In the records below, find the line holding "The geometry is" and the line holding "Task: One run, at". Set down both, with every line between them, exactly.

+ + + + +

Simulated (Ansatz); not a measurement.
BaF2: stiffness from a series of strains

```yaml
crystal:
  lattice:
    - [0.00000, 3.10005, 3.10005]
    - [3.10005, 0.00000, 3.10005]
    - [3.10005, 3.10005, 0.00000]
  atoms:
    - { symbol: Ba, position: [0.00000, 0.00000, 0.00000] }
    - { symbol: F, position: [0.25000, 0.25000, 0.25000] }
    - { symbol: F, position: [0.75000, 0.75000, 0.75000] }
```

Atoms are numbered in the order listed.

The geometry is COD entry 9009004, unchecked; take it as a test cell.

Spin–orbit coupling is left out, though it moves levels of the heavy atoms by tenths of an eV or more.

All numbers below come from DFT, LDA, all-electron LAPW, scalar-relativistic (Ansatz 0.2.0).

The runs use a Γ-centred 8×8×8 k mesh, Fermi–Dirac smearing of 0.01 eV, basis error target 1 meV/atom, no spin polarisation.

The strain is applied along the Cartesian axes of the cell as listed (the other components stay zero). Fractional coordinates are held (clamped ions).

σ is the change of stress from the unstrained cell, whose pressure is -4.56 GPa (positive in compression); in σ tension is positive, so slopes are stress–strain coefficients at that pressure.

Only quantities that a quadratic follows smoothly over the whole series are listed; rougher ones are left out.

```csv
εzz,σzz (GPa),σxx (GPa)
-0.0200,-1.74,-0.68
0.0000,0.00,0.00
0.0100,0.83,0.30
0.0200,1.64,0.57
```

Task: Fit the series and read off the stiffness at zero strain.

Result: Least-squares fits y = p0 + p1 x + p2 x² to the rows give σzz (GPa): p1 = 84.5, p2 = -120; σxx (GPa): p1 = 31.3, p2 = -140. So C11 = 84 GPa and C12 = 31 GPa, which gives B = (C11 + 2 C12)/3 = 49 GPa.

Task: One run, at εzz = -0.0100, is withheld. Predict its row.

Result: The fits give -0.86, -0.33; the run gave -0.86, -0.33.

+ + + + +

| Exercise answer |
The geometry is COD entry 9009004, unchecked; take it as a test cell.

Spin–orbit coupling is left out, though it moves levels of the heavy atoms by tenths of an eV or more.

All numbers below come from DFT, LDA, all-electron LAPW, scalar-relativistic (Ansatz 0.2.0).

The runs use a Γ-centred 8×8×8 k mesh, Fermi–Dirac smearing of 0.01 eV, basis error target 1 meV/atom, no spin polarisation.

The strain is applied along the Cartesian axes of the cell as listed (the other components stay zero). Fractional coordinates are held (clamped ions).

σ is the change of stress from the unstrained cell, whose pressure is -4.56 GPa (positive in compression); in σ tension is positive, so slopes are stress–strain coefficients at that pressure.

Only quantities that a quadratic follows smoothly over the whole series are listed; rougher ones are left out.

```csv
εzz,σzz (GPa),σxx (GPa)
-0.0200,-1.74,-0.68
0.0000,0.00,0.00
0.0100,0.83,0.30
0.0200,1.64,0.57
```

Task: Fit the series and read off the stiffness at zero strain.

Result: Least-squares fits y = p0 + p1 x + p2 x² to the rows give σzz (GPa): p1 = 84.5, p2 = -120; σxx (GPa): p1 = 31.3, p2 = -140. So C11 = 84 GPa and C12 = 31 GPa, which gives B = (C11 + 2 C12)/3 = 49 GPa.

Task: One run, at εzz = -0.0100, is withheld. Predict its row.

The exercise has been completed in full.